Using the entries below, write out the line with "small a gap.", the line with "would change too.", and every line in between, exactly as each is written.

______

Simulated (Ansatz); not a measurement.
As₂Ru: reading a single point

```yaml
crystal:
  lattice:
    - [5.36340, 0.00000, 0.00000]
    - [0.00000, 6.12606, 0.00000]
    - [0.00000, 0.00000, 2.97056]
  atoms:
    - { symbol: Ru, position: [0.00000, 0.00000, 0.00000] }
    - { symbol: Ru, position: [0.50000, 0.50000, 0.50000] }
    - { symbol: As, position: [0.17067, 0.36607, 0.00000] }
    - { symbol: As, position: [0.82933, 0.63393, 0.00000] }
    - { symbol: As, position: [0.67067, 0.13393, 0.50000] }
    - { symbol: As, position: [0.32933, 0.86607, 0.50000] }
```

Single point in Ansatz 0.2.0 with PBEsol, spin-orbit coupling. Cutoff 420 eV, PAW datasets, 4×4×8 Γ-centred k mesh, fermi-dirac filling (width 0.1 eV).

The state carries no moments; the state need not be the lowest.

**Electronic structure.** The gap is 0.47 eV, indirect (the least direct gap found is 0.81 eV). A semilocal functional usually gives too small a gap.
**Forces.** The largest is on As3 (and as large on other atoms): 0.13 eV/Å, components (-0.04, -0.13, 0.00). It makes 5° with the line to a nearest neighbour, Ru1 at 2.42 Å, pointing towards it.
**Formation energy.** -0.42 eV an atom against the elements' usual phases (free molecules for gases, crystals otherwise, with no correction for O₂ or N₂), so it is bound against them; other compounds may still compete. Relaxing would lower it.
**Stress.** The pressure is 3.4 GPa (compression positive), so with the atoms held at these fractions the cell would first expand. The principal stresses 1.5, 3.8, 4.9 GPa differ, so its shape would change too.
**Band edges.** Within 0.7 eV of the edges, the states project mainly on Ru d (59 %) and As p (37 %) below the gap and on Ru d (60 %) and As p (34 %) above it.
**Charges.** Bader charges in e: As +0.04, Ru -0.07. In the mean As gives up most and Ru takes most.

______

» **WORKED SOLUTION**
**Electronic structure.** The gap is 0.47 eV, indirect (the least direct gap found is 0.81 eV). A semilocal functional usually gives too small a gap.
**Forces.** The largest is on As3 (and as large on other atoms): 0.13 eV/Å, components (-0.04, -0.13, 0.00). It makes 5° with the line to a nearest neighbour, Ru1 at 2.42 Å, pointing towards it.
**Formation energy.** -0.42 eV an atom against the elements' usual phases (free molecules for gases, crystals otherwise, with no correction for O₂ or N₂), so it is bound against them; other compounds may still compete. Relaxing would lower it.
**Stress.** The pressure is 3.4 GPa (compression positive), so with the atoms held at these fractions the cell would first expand. The principal stresses 1.5, 3.8, 4.9 GPa differ, so its shape would change too.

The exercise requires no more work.